◆ REQUIREMENT:
Each record below needs to be written out exactly as it reads.

START SOURCE DATA

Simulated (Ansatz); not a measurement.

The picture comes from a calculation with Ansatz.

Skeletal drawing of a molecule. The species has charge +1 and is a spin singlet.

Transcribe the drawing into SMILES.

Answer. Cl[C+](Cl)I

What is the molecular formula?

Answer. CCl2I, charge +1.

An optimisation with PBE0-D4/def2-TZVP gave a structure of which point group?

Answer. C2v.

END SOURCE DATA

◆ TASK RESPONSE:
Simulated (Ansatz); not a measurement.

The picture comes from a calculation with Ansatz.

Skeletal drawing of a molecule. The species has charge +1 and is a spin singlet.

Transcribe the drawing into SMILES.

Answer. Cl[C+](Cl)I

What is the molecular formula?

Answer. CCl2I, charge +1.

An optimisation with PBE0-D4/def2-TZVP gave a structure of which point group?

Answer. C2v.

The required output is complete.